### ASSIGNED TASK
Go to the line holding "- pressure (GPa): -5.4" in the entries below and write out exactly every line down to and including the line holding "Task: Estimate Ansatz's values.".

########
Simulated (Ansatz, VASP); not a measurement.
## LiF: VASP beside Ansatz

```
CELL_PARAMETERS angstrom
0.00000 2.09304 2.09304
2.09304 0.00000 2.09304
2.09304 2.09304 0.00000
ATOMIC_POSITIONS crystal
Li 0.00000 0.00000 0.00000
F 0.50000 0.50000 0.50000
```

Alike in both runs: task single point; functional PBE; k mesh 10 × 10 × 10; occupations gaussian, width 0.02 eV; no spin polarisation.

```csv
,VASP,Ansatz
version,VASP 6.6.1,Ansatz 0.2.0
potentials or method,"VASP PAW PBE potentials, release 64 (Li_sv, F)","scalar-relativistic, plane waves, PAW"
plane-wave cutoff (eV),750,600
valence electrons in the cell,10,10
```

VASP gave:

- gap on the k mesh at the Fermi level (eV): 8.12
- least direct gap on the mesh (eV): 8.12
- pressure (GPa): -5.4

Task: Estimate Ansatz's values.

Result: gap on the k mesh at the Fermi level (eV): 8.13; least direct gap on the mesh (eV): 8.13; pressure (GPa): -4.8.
########

### YOUR SOLUTION
- pressure (GPa): -5.4

Task: Estimate Ansatz's values.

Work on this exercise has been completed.